┌─ Extracted data

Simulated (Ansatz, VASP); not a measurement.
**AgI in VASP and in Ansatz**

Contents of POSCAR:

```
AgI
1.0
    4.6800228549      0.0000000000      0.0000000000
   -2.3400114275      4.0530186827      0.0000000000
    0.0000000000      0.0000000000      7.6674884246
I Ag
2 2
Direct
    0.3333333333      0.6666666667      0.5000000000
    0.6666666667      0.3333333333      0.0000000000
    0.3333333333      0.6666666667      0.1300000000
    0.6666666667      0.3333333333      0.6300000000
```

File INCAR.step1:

└─

# Activity
Set down the records again in full. Match them exactly.

# Task solution
Simulated (Ansatz, VASP); not a measurement.
**AgI in VASP and in Ansatz**

Contents of POSCAR:

```
AgI
1.0
    4.6800228549      0.0000000000      0.0000000000
   -2.3400114275      4.0530186827      0.0000000000
    0.0000000000      0.0000000000      7.6674884246
I Ag
2 2
Direct
    0.3333333333      0.6666666667      0.5000000000
    0.6666666667      0.3333333333      0.0000000000
    0.3333333333      0.6666666667      0.1300000000
    0.6666666667      0.3333333333      0.6300000000
```

File INCAR.step1:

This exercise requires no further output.